Brief:
Your answer should be the complete set of entries, transcribed exactly.

Dataset excerpts:
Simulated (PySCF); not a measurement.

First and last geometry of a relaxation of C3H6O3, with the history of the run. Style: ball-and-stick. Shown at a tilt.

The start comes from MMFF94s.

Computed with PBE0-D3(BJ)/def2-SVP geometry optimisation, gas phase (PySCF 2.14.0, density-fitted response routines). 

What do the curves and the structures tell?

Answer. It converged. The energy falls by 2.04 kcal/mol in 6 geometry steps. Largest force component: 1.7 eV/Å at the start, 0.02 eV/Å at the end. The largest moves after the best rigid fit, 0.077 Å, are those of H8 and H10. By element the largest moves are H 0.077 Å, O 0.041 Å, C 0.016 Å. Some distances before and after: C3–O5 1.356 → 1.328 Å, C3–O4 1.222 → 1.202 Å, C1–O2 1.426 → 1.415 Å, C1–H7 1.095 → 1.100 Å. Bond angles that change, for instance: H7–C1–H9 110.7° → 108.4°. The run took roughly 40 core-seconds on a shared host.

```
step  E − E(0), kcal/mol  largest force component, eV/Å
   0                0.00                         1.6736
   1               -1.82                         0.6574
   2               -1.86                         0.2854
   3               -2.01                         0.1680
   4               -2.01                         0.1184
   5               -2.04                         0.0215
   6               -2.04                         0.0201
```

Task response:
Simulated (PySCF); not a measurement.

First and last geometry of a relaxation of C3H6O3, with the history of the run. Style: ball-and-stick. Shown at a tilt.

The start comes from MMFF94s.

Computed with PBE0-D3(BJ)/def2-SVP geometry optimisation, gas phase (PySCF 2.14.0, density-fitted response routines). 

What do the curves and the structures tell?

Answer. It converged. The energy falls by 2.04 kcal/mol in 6 geometry steps. Largest force component: 1.7 eV/Å at the start, 0.02 eV/Å at the end. The largest moves after the best rigid fit, 0.077 Å, are those of H8 and H10. By element the largest moves are H 0.077 Å, O 0.041 Å, C 0.016 Å. Some distances before and after: C3–O5 1.356 → 1.328 Å, C3–O4 1.222 → 1.202 Å, C1–O2 1.426 → 1.415 Å, C1–H7 1.095 → 1.100 Å. Bond angles that change, for instance: H7–C1–H9 110.7° → 108.4°. The run took roughly 40 core-seconds on a shared host.

```
step  E − E(0), kcal/mol  largest force component, eV/Å
   0                0.00                         1.6736
   1               -1.82                         0.6574
   2               -1.86                         0.2854
   3               -2.01                         0.1680
   4               -2.01                         0.1184
   5               -2.04                         0.0215
   6               -2.04                         0.0201
```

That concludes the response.